## Source data

== Segment start ==

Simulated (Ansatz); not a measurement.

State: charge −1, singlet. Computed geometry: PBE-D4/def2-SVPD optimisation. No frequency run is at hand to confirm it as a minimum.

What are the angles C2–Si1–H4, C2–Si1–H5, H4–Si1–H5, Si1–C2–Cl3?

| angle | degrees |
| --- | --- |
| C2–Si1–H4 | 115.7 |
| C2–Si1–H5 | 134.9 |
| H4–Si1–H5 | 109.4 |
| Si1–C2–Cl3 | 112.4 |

== Segment end ==

## Work request
When you reach the line that contains "H4–Si1–H5 | 109.4 |", stop; output it and every line before it from the start of the data, exactly as written.

## Solution
Simulated (Ansatz); not a measurement.

State: charge −1, singlet. Computed geometry: PBE-D4/def2-SVPD optimisation. No frequency run is at hand to confirm it as a minimum.

What are the angles C2–Si1–H4, C2–Si1–H5, H4–Si1–H5, Si1–C2–Cl3?

| angle | degrees |
| --- | --- |
| C2–Si1–H4 | 115.7 |
| C2–Si1–H5 | 134.9 |
| H4–Si1–H5 | 109.4 |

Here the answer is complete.